**ASSIGNED TASK:** Reproduce the entries below exactly, but only from the line containing "(Å) | 3.737 |" to the line containing "A: net moment", inclusive.

**EXCERPTED RECORDS:**
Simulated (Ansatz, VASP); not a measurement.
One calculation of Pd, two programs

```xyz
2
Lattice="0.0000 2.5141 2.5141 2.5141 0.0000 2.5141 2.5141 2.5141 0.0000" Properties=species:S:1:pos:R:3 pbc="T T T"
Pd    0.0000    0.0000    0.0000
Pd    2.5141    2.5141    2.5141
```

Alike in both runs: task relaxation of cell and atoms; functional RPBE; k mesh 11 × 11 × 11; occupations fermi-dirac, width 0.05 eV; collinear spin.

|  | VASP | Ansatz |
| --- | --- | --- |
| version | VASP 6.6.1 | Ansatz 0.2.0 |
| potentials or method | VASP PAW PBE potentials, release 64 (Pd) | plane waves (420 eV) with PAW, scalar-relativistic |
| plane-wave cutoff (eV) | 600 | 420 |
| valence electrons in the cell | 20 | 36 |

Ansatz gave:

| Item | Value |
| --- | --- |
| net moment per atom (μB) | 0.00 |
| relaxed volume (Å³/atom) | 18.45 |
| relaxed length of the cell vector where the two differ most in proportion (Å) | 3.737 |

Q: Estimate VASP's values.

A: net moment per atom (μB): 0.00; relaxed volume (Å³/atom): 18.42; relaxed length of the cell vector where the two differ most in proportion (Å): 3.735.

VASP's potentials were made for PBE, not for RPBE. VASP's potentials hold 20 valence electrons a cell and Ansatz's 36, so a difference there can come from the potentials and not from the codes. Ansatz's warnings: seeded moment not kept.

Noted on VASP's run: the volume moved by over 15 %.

**WRITTEN RESPONSE:**
| relaxed length of the cell vector where the two differ most in proportion (Å) | 3.737 |

Q: Estimate VASP's values.

A: net moment per atom (μB): 0.00; relaxed volume (Å³/atom): 18.42; relaxed length of the cell vector where the two differ most in proportion (Å): 3.735.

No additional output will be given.